Recorded data:
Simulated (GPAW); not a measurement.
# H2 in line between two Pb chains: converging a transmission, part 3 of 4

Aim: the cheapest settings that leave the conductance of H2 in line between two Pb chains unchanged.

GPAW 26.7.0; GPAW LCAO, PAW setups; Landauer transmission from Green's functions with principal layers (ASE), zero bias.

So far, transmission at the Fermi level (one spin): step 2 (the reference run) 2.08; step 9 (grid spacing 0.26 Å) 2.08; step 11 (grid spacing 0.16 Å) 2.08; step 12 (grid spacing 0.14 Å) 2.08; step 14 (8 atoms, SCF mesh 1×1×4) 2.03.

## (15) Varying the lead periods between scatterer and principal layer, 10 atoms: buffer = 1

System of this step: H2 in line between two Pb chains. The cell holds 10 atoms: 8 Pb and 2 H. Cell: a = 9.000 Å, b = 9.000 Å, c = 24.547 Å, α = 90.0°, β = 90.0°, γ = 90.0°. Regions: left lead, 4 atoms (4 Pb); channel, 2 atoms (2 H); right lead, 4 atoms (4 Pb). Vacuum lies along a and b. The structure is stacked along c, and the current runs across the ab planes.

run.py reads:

Assigned task:
Repeat the whole listing word for word.

Task solution:
Simulated (GPAW); not a measurement.
# H2 in line between two Pb chains: converging a transmission, part 3 of 4

Aim: the cheapest settings that leave the conductance of H2 in line between two Pb chains unchanged.

GPAW 26.7.0; GPAW LCAO, PAW setups; Landauer transmission from Green's functions with principal layers (ASE), zero bias.

So far, transmission at the Fermi level (one spin): step 2 (the reference run) 2.08; step 9 (grid spacing 0.26 Å) 2.08; step 11 (grid spacing 0.16 Å) 2.08; step 12 (grid spacing 0.14 Å) 2.08; step 14 (8 atoms, SCF mesh 1×1×4) 2.03.

## (15) Varying the lead periods between scatterer and principal layer, 10 atoms: buffer = 1

System of this step: H2 in line between two Pb chains. The cell holds 10 atoms: 8 Pb and 2 H. Cell: a = 9.000 Å, b = 9.000 Å, c = 24.547 Å, α = 90.0°, β = 90.0°, γ = 90.0°. Regions: left lead, 4 atoms (4 Pb); channel, 2 atoms (2 H); right lead, 4 atoms (4 Pb). Vacuum lies along a and b. The structure is stacked along c, and the current runs across the ab planes.

run.py reads:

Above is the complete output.